Work task: From the first line of the records below through the line containing "1.389 | single |", copy everything exactly and nothing more.

Dataset records:
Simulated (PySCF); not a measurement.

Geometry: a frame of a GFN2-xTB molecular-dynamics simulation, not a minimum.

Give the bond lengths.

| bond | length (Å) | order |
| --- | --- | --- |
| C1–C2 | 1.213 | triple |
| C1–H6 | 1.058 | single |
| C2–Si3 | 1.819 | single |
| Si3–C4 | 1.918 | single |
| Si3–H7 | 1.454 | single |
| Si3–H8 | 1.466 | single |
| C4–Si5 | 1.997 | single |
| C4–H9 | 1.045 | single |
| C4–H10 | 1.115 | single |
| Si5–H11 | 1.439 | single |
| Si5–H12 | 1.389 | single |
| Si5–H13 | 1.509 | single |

Answer space:
Simulated (PySCF); not a measurement.

Geometry: a frame of a GFN2-xTB molecular-dynamics simulation, not a minimum.

Give the bond lengths.

| bond | length (Å) | order |
| --- | --- | --- |
| C1–C2 | 1.213 | triple |
| C1–H6 | 1.058 | single |
| C2–Si3 | 1.819 | single |
| Si3–C4 | 1.918 | single |
| Si3–H7 | 1.454 | single |
| Si3–H8 | 1.466 | single |
| C4–Si5 | 1.997 | single |
| C4–H9 | 1.045 | single |
| C4–H10 | 1.115 | single |
| Si5–H11 | 1.439 | single |
| Si5–H12 | 1.389 | single |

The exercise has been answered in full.